*Action item:*
Return the entire listing, word for word.

Top of Dataset entries

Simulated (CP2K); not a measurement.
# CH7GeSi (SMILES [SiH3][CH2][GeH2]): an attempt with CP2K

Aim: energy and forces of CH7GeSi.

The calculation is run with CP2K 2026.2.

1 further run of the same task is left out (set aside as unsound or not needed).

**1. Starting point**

Bottom of Dataset entries

*Written solution:*
Simulated (CP2K); not a measurement.
# CH7GeSi (SMILES [SiH3][CH2][GeH2]): an attempt with CP2K

Aim: energy and forces of CH7GeSi.

The calculation is run with CP2K 2026.2.

1 further run of the same task is left out (set aside as unsound or not needed).

**1. Starting point**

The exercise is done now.